**ACTIVITY:** Will you quote precisely the lines that run from the top of the material below to the line containing "### 1. The structure", both ends included?

**DATASET RECORDS:**
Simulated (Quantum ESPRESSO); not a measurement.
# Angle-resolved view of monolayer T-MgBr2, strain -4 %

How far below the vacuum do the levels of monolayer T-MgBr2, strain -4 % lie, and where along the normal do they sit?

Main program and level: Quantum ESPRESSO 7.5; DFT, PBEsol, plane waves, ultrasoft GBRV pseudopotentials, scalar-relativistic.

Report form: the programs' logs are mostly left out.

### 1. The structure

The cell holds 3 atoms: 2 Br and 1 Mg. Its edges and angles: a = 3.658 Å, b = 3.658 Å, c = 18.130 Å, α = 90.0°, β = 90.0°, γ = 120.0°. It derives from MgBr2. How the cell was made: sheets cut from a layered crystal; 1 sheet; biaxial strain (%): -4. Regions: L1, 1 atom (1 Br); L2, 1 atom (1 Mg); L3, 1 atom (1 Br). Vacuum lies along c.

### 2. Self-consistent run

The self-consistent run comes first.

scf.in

**EXERCISE RESPONSE:**
Simulated (Quantum ESPRESSO); not a measurement.
# Angle-resolved view of monolayer T-MgBr2, strain -4 %

How far below the vacuum do the levels of monolayer T-MgBr2, strain -4 % lie, and where along the normal do they sit?

Main program and level: Quantum ESPRESSO 7.5; DFT, PBEsol, plane waves, ultrasoft GBRV pseudopotentials, scalar-relativistic.

Report form: the programs' logs are mostly left out.

### 1. The structure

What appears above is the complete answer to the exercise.